▶ Data supplied:
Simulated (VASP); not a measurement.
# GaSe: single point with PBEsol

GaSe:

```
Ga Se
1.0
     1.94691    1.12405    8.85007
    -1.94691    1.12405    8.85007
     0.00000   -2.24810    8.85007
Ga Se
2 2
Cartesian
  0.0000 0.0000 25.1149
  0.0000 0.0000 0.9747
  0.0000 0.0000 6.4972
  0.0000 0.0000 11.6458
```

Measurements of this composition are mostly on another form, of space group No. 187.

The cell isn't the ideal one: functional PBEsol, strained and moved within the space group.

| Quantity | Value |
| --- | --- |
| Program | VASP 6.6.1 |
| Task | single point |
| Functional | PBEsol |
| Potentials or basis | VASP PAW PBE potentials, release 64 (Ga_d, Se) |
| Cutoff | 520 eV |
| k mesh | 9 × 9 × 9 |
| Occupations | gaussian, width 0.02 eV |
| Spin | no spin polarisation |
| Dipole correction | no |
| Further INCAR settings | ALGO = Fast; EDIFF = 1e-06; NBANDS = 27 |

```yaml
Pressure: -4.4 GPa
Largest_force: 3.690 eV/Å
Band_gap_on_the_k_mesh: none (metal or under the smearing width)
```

▶ Brief:
For this task, retype the material exactly, line for line.

▶ Result:
Simulated (VASP); not a measurement.
# GaSe: single point with PBEsol

GaSe:

```
Ga Se
1.0
     1.94691    1.12405    8.85007
    -1.94691    1.12405    8.85007
     0.00000   -2.24810    8.85007
Ga Se
2 2
Cartesian
  0.0000 0.0000 25.1149
  0.0000 0.0000 0.9747
  0.0000 0.0000 6.4972
  0.0000 0.0000 11.6458
```

Measurements of this composition are mostly on another form, of space group No. 187.

The cell isn't the ideal one: functional PBEsol, strained and moved within the space group.

| Quantity | Value |
| --- | --- |
| Program | VASP 6.6.1 |
| Task | single point |
| Functional | PBEsol |
| Potentials or basis | VASP PAW PBE potentials, release 64 (Ga_d, Se) |
| Cutoff | 520 eV |
| k mesh | 9 × 9 × 9 |
| Occupations | gaussian, width 0.02 eV |
| Spin | no spin polarisation |
| Dipole correction | no |
| Further INCAR settings | ALGO = Fast; EDIFF = 1e-06; NBANDS = 27 |

```yaml
Pressure: -4.4 GPa
Largest_force: 3.690 eV/Å
Band_gap_on_the_k_mesh: none (metal or under the smearing width)
```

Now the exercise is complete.